There is one span to output from the data below: the lines starting at the line with "Level of theory: PBE" and ending at the line with "A VASP calculation". Output it exactly, ends included, nothing more.

══════

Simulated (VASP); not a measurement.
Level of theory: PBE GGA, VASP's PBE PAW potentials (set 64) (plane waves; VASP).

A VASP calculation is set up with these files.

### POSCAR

══════

§ **TASK ANSWER**
Level of theory: PBE GGA, VASP's PBE PAW potentials (set 64) (plane waves; VASP).

A VASP calculation is set up with these files.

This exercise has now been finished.